■ **Entries provided**
----------

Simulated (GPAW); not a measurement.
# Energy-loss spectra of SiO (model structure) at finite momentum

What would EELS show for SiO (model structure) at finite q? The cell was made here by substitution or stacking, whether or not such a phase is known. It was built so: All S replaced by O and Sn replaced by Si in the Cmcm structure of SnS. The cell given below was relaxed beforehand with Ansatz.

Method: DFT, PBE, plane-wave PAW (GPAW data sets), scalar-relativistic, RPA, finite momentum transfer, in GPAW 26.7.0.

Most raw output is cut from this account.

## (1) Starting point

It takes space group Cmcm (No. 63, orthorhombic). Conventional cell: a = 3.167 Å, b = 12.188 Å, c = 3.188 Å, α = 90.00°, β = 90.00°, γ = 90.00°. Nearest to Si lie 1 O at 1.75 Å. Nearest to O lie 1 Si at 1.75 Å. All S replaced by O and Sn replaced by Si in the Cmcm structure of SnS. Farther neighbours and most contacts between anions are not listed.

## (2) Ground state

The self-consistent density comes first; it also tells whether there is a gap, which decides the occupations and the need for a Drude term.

----------

■ **Work item**
Without omission, return all of the records exactly as given.

■ **Exercise response**
Simulated (GPAW); not a measurement.
# Energy-loss spectra of SiO (model structure) at finite momentum

What would EELS show for SiO (model structure) at finite q? The cell was made here by substitution or stacking, whether or not such a phase is known. It was built so: All S replaced by O and Sn replaced by Si in the Cmcm structure of SnS. The cell given below was relaxed beforehand with Ansatz.

Method: DFT, PBE, plane-wave PAW (GPAW data sets), scalar-relativistic, RPA, finite momentum transfer, in GPAW 26.7.0.

Most raw output is cut from this account.

## (1) Starting point

It takes space group Cmcm (No. 63, orthorhombic). Conventional cell: a = 3.167 Å, b = 12.188 Å, c = 3.188 Å, α = 90.00°, β = 90.00°, γ = 90.00°. Nearest to Si lie 1 O at 1.75 Å. Nearest to O lie 1 Si at 1.75 Å. All S replaced by O and Sn replaced by Si in the Cmcm structure of SnS. Farther neighbours and most contacts between anions are not listed.

## (2) Ground state

The self-consistent density comes first; it also tells whether there is a gap, which decides the occupations and the need for a Drude term.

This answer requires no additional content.